-=-=-=-=-

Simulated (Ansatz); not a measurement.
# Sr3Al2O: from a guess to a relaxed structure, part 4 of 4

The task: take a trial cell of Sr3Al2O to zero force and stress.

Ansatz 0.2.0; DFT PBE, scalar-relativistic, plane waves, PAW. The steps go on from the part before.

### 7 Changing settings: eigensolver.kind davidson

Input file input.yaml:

-=-=-=-=-

Work item: All records shown above are to be reproduced without any alteration.

Worked solution:
Simulated (Ansatz); not a measurement.
# Sr3Al2O: from a guess to a relaxed structure, part 4 of 4

The task: take a trial cell of Sr3Al2O to zero force and stress.

Ansatz 0.2.0; DFT PBE, scalar-relativistic, plane waves, PAW. The steps go on from the part before.

### 7 Changing settings: eigensolver.kind davidson

Input file input.yaml:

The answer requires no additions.